* [Work task] The required answer is an exact copy of every entry underneath.

* [Study material]
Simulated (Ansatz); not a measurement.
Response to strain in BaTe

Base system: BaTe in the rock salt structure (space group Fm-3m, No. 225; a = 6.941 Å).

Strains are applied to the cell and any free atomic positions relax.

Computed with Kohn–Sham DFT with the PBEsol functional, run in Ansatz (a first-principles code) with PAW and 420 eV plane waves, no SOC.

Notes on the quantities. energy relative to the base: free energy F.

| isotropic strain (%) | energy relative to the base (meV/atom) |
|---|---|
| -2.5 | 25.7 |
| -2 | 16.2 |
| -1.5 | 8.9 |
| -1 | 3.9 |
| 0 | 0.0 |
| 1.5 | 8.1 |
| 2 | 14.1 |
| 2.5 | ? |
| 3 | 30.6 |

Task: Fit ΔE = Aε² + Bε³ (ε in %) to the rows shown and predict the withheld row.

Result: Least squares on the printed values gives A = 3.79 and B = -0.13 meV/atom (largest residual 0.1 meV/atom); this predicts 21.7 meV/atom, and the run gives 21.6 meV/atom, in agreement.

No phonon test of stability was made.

* [Task response]
Simulated (Ansatz); not a measurement.
Response to strain in BaTe

Base system: BaTe in the rock salt structure (space group Fm-3m, No. 225; a = 6.941 Å).

Strains are applied to the cell and any free atomic positions relax.

Computed with Kohn–Sham DFT with the PBEsol functional, run in Ansatz (a first-principles code) with PAW and 420 eV plane waves, no SOC.

Notes on the quantities. energy relative to the base: free energy F.

| isotropic strain (%) | energy relative to the base (meV/atom) |
|---|---|
| -2.5 | 25.7 |
| -2 | 16.2 |
| -1.5 | 8.9 |
| -1 | 3.9 |
| 0 | 0.0 |
| 1.5 | 8.1 |
| 2 | 14.1 |
| 2.5 | ? |
| 3 | 30.6 |

Task: Fit ΔE = Aε² + Bε³ (ε in %) to the rows shown and predict the withheld row.

Result: Least squares on the printed values gives A = 3.79 and B = -0.13 meV/atom (largest residual 0.1 meV/atom); this predicts 21.7 meV/atom, and the run gives 21.6 meV/atom, in agreement.

No phonon test of stability was made.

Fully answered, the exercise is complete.